Keeping each line intact, print the whole listing.

━━━

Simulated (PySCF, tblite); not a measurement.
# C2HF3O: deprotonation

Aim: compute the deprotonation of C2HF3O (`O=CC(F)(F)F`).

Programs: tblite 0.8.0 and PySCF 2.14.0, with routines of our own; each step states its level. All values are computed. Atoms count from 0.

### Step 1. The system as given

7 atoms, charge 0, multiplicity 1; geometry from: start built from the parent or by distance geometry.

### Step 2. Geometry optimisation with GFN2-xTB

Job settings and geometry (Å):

━━━

**Your response:**
Simulated (PySCF, tblite); not a measurement.
# C2HF3O: deprotonation

Aim: compute the deprotonation of C2HF3O (`O=CC(F)(F)F`).

Programs: tblite 0.8.0 and PySCF 2.14.0, with routines of our own; each step states its level. All values are computed. Atoms count from 0.

### Step 1. The system as given

7 atoms, charge 0, multiplicity 1; geometry from: start built from the parent or by distance geometry.

### Step 2. Geometry optimisation with GFN2-xTB

Job settings and geometry (Å):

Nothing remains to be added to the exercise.